[Opening Information provided section]
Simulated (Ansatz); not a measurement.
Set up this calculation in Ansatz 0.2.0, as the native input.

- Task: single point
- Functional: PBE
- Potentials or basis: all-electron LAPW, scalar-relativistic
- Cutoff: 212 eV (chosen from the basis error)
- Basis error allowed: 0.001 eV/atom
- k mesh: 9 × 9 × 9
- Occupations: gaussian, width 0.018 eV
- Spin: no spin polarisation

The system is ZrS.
[Closing Information provided section]

* Requirement:
The response should be every record above restated exactly.

* Answer box:
Simulated (Ansatz); not a measurement.
Set up this calculation in Ansatz 0.2.0, as the native input.

- Task: single point
- Functional: PBE
- Potentials or basis: all-electron LAPW, scalar-relativistic
- Cutoff: 212 eV (chosen from the basis error)
- Basis error allowed: 0.001 eV/atom
- k mesh: 9 × 9 × 9
- Occupations: gaussian, width 0.018 eV
- Spin: no spin polarisation

The system is ZrS.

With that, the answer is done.